# Data under study
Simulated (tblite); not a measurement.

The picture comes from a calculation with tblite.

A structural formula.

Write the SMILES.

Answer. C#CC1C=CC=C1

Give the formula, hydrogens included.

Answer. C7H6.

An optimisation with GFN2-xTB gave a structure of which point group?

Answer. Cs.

# Brief
Copy out each record from above, exactly.

# Answer section
Simulated (tblite); not a measurement.

The picture comes from a calculation with tblite.

A structural formula.

Write the SMILES.

Answer. C#CC1C=CC=C1

Give the formula, hydrogens included.

Answer. C7H6.

An optimisation with GFN2-xTB gave a structure of which point group?

Answer. Cs.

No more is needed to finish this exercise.